# Assigned task
With the first line as the start and the line containing "-1.00 | 1.00 |" as the end, write out every line of the records exactly.

# Input data
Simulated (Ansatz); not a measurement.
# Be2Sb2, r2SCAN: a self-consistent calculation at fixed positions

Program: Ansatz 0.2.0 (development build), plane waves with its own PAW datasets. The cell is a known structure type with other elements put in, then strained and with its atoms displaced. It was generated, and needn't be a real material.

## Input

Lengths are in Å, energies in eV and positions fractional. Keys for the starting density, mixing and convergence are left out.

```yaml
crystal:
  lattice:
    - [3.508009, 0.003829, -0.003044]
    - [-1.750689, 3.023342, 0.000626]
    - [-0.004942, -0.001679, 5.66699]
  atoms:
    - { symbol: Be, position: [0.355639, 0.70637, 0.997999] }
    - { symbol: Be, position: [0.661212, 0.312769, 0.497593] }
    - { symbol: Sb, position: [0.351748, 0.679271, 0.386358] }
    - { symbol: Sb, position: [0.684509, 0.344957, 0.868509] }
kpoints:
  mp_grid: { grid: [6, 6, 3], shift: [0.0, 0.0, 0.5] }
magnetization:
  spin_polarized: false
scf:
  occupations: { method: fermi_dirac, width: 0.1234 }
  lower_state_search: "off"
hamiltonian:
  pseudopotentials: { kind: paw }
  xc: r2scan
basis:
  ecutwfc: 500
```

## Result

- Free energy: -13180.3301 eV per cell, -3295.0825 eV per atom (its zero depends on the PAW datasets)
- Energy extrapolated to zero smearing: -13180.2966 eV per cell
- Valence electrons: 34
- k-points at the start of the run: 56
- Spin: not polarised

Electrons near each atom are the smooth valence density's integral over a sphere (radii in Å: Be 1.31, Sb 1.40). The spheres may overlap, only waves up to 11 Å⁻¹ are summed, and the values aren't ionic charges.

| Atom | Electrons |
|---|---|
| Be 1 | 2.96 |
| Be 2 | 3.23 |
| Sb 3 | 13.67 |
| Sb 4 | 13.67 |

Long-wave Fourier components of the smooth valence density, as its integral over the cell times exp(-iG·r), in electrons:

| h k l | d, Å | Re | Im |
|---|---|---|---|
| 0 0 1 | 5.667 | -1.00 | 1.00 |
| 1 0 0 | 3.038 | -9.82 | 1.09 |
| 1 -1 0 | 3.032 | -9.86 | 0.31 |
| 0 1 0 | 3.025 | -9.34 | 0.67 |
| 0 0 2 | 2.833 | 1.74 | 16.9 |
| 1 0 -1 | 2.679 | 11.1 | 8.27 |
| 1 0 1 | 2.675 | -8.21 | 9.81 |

# Result
Simulated (Ansatz); not a measurement.
# Be2Sb2, r2SCAN: a self-consistent calculation at fixed positions

Program: Ansatz 0.2.0 (development build), plane waves with its own PAW datasets. The cell is a known structure type with other elements put in, then strained and with its atoms displaced. It was generated, and needn't be a real material.

## Input

Lengths are in Å, energies in eV and positions fractional. Keys for the starting density, mixing and convergence are left out.

```yaml
crystal:
  lattice:
    - [3.508009, 0.003829, -0.003044]
    - [-1.750689, 3.023342, 0.000626]
    - [-0.004942, -0.001679, 5.66699]
  atoms:
    - { symbol: Be, position: [0.355639, 0.70637, 0.997999] }
    - { symbol: Be, position: [0.661212, 0.312769, 0.497593] }
    - { symbol: Sb, position: [0.351748, 0.679271, 0.386358] }
    - { symbol: Sb, position: [0.684509, 0.344957, 0.868509] }
kpoints:
  mp_grid: { grid: [6, 6, 3], shift: [0.0, 0.0, 0.5] }
magnetization:
  spin_polarized: false
scf:
  occupations: { method: fermi_dirac, width: 0.1234 }
  lower_state_search: "off"
hamiltonian:
  pseudopotentials: { kind: paw }
  xc: r2scan
basis:
  ecutwfc: 500
```

## Result

- Free energy: -13180.3301 eV per cell, -3295.0825 eV per atom (its zero depends on the PAW datasets)
- Energy extrapolated to zero smearing: -13180.2966 eV per cell
- Valence electrons: 34
- k-points at the start of the run: 56
- Spin: not polarised

Electrons near each atom are the smooth valence density's integral over a sphere (radii in Å: Be 1.31, Sb 1.40). The spheres may overlap, only waves up to 11 Å⁻¹ are summed, and the values aren't ionic charges.

| Atom | Electrons |
|---|---|
| Be 1 | 2.96 |
| Be 2 | 3.23 |
| Sb 3 | 13.67 |
| Sb 4 | 13.67 |

Long-wave Fourier components of the smooth valence density, as its integral over the cell times exp(-iG·r), in electrons:

| h k l | d, Å | Re | Im |
|---|---|---|---|
| 0 0 1 | 5.667 | -1.00 | 1.00 |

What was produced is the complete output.